## [Requirement]
Write out exactly the lines of the entries below, from the first through the line containing "Program: the Ansatz", and nothing beyond them.

## [Source material]
--

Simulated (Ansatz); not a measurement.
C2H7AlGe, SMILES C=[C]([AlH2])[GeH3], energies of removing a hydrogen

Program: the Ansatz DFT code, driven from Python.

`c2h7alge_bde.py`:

--

## [Response]
Simulated (Ansatz); not a measurement.
C2H7AlGe, SMILES C=[C]([AlH2])[GeH3], energies of removing a hydrogen

Program: the Ansatz DFT code, driven from Python.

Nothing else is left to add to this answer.